============

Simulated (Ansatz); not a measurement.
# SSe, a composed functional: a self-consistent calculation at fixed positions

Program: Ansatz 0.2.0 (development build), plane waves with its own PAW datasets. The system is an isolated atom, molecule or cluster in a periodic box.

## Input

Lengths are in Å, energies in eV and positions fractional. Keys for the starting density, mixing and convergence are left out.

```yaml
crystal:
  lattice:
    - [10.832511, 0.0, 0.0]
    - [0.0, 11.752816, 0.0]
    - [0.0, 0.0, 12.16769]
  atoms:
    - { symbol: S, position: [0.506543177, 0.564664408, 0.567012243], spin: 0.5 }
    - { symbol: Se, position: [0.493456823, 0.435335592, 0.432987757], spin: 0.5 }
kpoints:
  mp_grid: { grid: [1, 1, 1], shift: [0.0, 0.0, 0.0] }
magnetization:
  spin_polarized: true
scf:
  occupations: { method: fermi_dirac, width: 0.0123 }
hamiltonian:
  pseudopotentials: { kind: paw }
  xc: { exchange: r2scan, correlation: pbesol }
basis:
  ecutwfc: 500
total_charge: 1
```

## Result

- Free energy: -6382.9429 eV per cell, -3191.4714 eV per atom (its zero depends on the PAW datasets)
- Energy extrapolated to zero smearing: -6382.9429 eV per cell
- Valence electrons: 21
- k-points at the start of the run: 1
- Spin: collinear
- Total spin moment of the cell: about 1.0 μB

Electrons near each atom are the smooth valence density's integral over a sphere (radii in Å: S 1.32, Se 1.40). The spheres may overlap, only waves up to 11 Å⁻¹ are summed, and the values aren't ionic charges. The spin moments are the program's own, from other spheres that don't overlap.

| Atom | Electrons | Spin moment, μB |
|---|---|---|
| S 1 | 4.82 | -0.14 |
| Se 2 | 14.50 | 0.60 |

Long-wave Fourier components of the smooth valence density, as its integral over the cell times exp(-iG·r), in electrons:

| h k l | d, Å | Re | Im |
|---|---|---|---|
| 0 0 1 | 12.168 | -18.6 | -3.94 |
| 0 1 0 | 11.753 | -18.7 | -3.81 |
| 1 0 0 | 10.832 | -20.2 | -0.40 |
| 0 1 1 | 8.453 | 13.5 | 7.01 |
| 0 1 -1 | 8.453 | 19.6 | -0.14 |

============

#### Exercise:
Up to and including the line with "- Total spin moment of the cell: about 1.0 μB", output each line of the entries above exactly, starting from the first.

#### Answer area:
Simulated (Ansatz); not a measurement.
# SSe, a composed functional: a self-consistent calculation at fixed positions

Program: Ansatz 0.2.0 (development build), plane waves with its own PAW datasets. The system is an isolated atom, molecule or cluster in a periodic box.

## Input

Lengths are in Å, energies in eV and positions fractional. Keys for the starting density, mixing and convergence are left out.

```yaml
crystal:
  lattice:
    - [10.832511, 0.0, 0.0]
    - [0.0, 11.752816, 0.0]
    - [0.0, 0.0, 12.16769]
  atoms:
    - { symbol: S, position: [0.506543177, 0.564664408, 0.567012243], spin: 0.5 }
    - { symbol: Se, position: [0.493456823, 0.435335592, 0.432987757], spin: 0.5 }
kpoints:
  mp_grid: { grid: [1, 1, 1], shift: [0.0, 0.0, 0.0] }
magnetization:
  spin_polarized: true
scf:
  occupations: { method: fermi_dirac, width: 0.0123 }
hamiltonian:
  pseudopotentials: { kind: paw }
  xc: { exchange: r2scan, correlation: pbesol }
basis:
  ecutwfc: 500
total_charge: 1
```

## Result

- Free energy: -6382.9429 eV per cell, -3191.4714 eV per atom (its zero depends on the PAW datasets)
- Energy extrapolated to zero smearing: -6382.9429 eV per cell
- Valence electrons: 21
- k-points at the start of the run: 1
- Spin: collinear
- Total spin moment of the cell: about 1.0 μB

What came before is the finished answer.